ACTIVITY = Start with the first line of the data and end with the line that holds "# vacuum gap"; write out each one exactly.

AVAILABLE DATA =
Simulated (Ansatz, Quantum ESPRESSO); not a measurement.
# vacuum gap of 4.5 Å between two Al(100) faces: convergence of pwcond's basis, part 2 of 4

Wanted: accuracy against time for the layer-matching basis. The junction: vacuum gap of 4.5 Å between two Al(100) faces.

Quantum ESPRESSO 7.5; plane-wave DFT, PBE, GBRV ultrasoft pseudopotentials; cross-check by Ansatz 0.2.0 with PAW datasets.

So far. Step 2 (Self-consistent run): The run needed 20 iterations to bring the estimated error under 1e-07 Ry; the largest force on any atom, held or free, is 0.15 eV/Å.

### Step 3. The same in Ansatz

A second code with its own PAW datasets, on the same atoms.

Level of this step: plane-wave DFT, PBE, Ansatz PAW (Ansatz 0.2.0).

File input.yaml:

EXERCISE SOLUTION =
Simulated (Ansatz, Quantum ESPRESSO); not a measurement.
# vacuum gap of 4.5 Å between two Al(100) faces: convergence of pwcond's basis, part 2 of 4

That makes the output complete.